» **Dataset**:
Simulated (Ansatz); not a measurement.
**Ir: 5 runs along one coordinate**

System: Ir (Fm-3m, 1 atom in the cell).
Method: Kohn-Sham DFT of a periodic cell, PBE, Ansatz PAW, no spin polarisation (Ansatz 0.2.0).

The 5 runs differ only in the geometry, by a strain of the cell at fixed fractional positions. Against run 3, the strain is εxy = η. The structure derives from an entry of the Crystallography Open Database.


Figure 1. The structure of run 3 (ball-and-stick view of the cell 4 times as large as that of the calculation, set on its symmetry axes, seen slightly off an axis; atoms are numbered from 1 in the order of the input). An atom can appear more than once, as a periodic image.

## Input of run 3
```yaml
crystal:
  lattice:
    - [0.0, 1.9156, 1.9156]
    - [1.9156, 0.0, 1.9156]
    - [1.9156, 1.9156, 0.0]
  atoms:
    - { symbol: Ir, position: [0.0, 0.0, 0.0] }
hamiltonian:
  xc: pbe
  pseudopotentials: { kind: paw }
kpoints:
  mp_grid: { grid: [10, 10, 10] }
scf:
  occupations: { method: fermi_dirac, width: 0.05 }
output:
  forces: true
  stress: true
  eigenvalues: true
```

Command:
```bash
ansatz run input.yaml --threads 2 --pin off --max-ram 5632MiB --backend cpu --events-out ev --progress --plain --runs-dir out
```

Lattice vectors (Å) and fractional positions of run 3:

» **Assigned task**: Take the lines from the first line of the listing to the line containing "Method: Kohn-Sham DFT". Please print them exactly, ends included, with nothing else.

» **Task output**:
Simulated (Ansatz); not a measurement.
**Ir: 5 runs along one coordinate**

System: Ir (Fm-3m, 1 atom in the cell).
Method: Kohn-Sham DFT of a periodic cell, PBE, Ansatz PAW, no spin polarisation (Ansatz 0.2.0).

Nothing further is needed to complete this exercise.